* **MATERIAL SUPPLIED**:
......

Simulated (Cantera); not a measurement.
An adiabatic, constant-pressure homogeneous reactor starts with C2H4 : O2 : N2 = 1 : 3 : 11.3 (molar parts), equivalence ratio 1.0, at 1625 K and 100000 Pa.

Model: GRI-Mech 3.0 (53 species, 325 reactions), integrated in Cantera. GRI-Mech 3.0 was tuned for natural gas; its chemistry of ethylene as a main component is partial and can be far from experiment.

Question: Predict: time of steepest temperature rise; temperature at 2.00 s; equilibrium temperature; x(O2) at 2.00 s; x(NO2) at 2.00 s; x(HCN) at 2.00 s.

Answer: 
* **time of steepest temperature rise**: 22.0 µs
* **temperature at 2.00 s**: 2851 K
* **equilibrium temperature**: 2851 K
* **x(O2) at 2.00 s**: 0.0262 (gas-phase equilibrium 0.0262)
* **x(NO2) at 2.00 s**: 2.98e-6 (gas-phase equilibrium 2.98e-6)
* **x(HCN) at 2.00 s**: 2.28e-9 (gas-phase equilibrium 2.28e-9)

......

* **TASK ITEM**:
I'd like the lines above from the one with "(gas-phase equilibrium 0.0262)" up to and including the one with "(gas-phase equilibrium 2.98e-6)" copied exactly, with no other lines.

* **EXERCISE OUTPUT**:
* **x(O2) at 2.00 s**: 0.0262 (gas-phase equilibrium 0.0262)
* **x(NO2) at 2.00 s**: 2.98e-6 (gas-phase equilibrium 2.98e-6)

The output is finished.